** Data for review follows **
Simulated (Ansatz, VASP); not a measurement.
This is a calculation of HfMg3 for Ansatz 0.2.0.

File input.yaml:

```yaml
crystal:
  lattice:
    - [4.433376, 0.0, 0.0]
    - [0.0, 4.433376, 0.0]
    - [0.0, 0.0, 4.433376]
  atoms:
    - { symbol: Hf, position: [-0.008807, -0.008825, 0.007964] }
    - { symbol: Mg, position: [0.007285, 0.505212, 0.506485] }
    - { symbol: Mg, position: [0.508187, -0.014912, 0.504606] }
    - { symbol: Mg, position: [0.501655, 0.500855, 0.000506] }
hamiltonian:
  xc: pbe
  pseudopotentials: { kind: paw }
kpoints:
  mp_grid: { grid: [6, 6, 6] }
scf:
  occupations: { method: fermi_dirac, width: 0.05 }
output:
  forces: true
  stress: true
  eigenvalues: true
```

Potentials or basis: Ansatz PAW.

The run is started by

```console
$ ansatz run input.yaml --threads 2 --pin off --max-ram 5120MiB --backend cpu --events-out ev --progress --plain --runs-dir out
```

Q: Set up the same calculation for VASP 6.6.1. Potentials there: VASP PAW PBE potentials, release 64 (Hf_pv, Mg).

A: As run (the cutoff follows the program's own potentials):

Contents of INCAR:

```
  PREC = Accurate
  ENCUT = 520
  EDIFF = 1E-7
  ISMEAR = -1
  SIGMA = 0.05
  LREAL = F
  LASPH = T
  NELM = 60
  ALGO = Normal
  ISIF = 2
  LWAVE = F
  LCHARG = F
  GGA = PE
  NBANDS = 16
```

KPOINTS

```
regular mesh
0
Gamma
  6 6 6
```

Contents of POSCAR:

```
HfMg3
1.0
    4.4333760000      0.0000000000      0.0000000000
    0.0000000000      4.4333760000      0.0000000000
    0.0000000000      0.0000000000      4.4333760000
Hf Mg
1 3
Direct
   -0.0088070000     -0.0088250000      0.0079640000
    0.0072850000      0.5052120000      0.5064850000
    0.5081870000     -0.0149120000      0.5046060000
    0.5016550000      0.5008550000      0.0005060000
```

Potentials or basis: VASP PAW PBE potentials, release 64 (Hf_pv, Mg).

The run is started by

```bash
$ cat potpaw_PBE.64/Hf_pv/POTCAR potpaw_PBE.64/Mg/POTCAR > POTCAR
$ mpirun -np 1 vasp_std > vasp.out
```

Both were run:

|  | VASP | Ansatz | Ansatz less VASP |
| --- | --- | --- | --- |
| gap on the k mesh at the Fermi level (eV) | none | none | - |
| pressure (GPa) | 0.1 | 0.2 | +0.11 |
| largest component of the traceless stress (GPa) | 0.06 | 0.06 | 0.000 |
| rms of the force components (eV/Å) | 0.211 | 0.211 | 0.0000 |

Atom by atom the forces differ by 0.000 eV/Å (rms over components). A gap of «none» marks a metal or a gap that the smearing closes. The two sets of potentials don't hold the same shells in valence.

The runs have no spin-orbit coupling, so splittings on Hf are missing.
** End of Data for review **

Activity:
Please write out exactly the lines from the start of the data through the line that contains "0.211 | 0.0000 |", both ends included, and nothing else.

Task answer:
Simulated (Ansatz, VASP); not a measurement.
This is a calculation of HfMg3 for Ansatz 0.2.0.

File input.yaml:

```yaml
crystal:
  lattice:
    - [4.433376, 0.0, 0.0]
    - [0.0, 4.433376, 0.0]
    - [0.0, 0.0, 4.433376]
  atoms:
    - { symbol: Hf, position: [-0.008807, -0.008825, 0.007964] }
    - { symbol: Mg, position: [0.007285, 0.505212, 0.506485] }
    - { symbol: Mg, position: [0.508187, -0.014912, 0.504606] }
    - { symbol: Mg, position: [0.501655, 0.500855, 0.000506] }
hamiltonian:
  xc: pbe
  pseudopotentials: { kind: paw }
kpoints:
  mp_grid: { grid: [6, 6, 6] }
scf:
  occupations: { method: fermi_dirac, width: 0.05 }
output:
  forces: true
  stress: true
  eigenvalues: true
```

Potentials or basis: Ansatz PAW.

The run is started by

```console
$ ansatz run input.yaml --threads 2 --pin off --max-ram 5120MiB --backend cpu --events-out ev --progress --plain --runs-dir out
```

Q: Set up the same calculation for VASP 6.6.1. Potentials there: VASP PAW PBE potentials, release 64 (Hf_pv, Mg).

A: As run (the cutoff follows the program's own potentials):

Contents of INCAR:

```
  PREC = Accurate
  ENCUT = 520
  EDIFF = 1E-7
  ISMEAR = -1
  SIGMA = 0.05
  LREAL = F
  LASPH = T
  NELM = 60
  ALGO = Normal
  ISIF = 2
  LWAVE = F
  LCHARG = F
  GGA = PE
  NBANDS = 16
```

KPOINTS

```
regular mesh
0
Gamma
  6 6 6
```

Contents of POSCAR:

```
HfMg3
1.0
    4.4333760000      0.0000000000      0.0000000000
    0.0000000000      4.4333760000      0.0000000000
    0.0000000000      0.0000000000      4.4333760000
Hf Mg
1 3
Direct
   -0.0088070000     -0.0088250000      0.0079640000
    0.0072850000      0.5052120000      0.5064850000
    0.5081870000     -0.0149120000      0.5046060000
    0.5016550000      0.5008550000      0.0005060000
```

Potentials or basis: VASP PAW PBE potentials, release 64 (Hf_pv, Mg).

The run is started by

```bash
$ cat potpaw_PBE.64/Hf_pv/POTCAR potpaw_PBE.64/Mg/POTCAR > POTCAR
$ mpirun -np 1 vasp_std > vasp.out
```

Both were run:

|  | VASP | Ansatz | Ansatz less VASP |
| --- | --- | --- | --- |
| gap on the k mesh at the Fermi level (eV) | none | none | - |
| pressure (GPa) | 0.1 | 0.2 | +0.11 |
| largest component of the traceless stress (GPa) | 0.06 | 0.06 | 0.000 |
| rms of the force components (eV/Å) | 0.211 | 0.211 | 0.0000 |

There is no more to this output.